*ASSIGNMENT*
Of the lines in the data below, write out exactly those from the one holding "S17 V_zz (η) |" through the one holding "-5.91 (0.71) |", both included.

*MATERIAL SHOWN*
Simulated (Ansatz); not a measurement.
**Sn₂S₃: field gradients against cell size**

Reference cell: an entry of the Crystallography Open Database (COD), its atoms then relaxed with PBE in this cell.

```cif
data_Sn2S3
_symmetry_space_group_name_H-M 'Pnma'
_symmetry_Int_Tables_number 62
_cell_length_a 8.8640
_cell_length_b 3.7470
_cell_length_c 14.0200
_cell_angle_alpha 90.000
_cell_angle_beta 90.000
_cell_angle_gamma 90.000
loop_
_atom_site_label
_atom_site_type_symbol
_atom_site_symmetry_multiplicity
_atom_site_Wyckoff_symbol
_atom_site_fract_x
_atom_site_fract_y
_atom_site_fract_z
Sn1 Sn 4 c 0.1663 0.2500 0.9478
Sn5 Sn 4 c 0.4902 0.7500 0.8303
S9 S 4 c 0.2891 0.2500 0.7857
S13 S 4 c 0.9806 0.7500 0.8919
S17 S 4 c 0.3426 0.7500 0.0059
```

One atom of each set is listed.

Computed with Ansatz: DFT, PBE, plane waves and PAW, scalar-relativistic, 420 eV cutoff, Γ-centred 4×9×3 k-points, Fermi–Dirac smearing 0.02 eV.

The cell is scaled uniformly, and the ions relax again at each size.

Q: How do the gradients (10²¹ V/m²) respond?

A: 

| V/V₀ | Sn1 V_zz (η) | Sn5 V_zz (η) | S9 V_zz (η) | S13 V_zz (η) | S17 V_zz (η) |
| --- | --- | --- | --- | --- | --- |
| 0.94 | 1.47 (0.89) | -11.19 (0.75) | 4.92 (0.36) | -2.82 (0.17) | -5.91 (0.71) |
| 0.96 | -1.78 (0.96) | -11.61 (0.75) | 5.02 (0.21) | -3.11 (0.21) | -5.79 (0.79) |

*WRITTEN REPLY*
| V/V₀ | Sn1 V_zz (η) | Sn5 V_zz (η) | S9 V_zz (η) | S13 V_zz (η) | S17 V_zz (η) |
| --- | --- | --- | --- | --- | --- |
| 0.94 | 1.47 (0.89) | -11.19 (0.75) | 4.92 (0.36) | -2.82 (0.17) | -5.91 (0.71) |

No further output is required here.